◆ ◆ ◆

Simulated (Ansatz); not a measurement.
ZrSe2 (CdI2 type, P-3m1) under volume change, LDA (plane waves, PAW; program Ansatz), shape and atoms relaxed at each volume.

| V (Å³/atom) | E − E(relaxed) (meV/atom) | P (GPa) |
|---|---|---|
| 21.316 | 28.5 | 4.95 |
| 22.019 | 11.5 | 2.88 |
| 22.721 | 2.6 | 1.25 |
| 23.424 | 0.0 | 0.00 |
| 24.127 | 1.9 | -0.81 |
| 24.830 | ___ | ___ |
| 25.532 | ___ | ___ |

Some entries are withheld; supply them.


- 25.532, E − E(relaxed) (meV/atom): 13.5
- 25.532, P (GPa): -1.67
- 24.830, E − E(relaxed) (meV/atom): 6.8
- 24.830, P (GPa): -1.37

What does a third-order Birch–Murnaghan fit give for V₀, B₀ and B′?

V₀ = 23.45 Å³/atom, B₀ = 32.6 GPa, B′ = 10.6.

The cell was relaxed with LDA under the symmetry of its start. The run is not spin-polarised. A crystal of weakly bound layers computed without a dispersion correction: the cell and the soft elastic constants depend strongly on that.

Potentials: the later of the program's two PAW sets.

◆ ◆ ◆

#### Work request
Out of the listing above, reproduce exactly the lines from the one with "25.532 | ___ | ___ |" up to and including the one with "V₀ = 23.45 Å³/atom, B₀ = 32.6 GPa, B′ = 10.6.".

#### Exercise output
| 25.532 | ___ | ___ |

Some entries are withheld; supply them.


- 25.532, E − E(relaxed) (meV/atom): 13.5
- 25.532, P (GPa): -1.67
- 24.830, E − E(relaxed) (meV/atom): 6.8
- 24.830, P (GPa): -1.37

What does a third-order Birch–Murnaghan fit give for V₀, B₀ and B′?

V₀ = 23.45 Å³/atom, B₀ = 32.6 GPa, B′ = 10.6.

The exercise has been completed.